● **STORED DATA**
+++

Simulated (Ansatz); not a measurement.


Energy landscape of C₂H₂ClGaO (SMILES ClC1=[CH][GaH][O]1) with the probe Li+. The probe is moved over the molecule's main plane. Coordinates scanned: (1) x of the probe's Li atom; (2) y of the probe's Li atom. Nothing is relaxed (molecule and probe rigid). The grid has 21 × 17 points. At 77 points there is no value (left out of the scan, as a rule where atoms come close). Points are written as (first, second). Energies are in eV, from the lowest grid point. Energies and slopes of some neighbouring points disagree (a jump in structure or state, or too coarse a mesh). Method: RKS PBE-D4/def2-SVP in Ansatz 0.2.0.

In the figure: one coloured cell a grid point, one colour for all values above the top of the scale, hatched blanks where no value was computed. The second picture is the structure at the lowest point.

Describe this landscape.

+++

● **WORK INSTRUCTION**
Only the lines above from the line with "Energy landscape of" to the line with "In the figure: one", those two lines included, should be reproduced exactly.

● **EXERCISE ANSWER**
Energy landscape of C₂H₂ClGaO (SMILES ClC1=[CH][GaH][O]1) with the probe Li+. The probe is moved over the molecule's main plane. Coordinates scanned: (1) x of the probe's Li atom; (2) y of the probe's Li atom. Nothing is relaxed (molecule and probe rigid). The grid has 21 × 17 points. At 77 points there is no value (left out of the scan, as a rule where atoms come close). Points are written as (first, second). Energies are in eV, from the lowest grid point. Energies and slopes of some neighbouring points disagree (a jump in structure or state, or too coarse a mesh). Method: RKS PBE-D4/def2-SVP in Ansatz 0.2.0.

In the figure: one coloured cell a grid point, one colour for all values above the top of the scale, hatched blanks where no value was computed. The second picture is the structure at the lowest point.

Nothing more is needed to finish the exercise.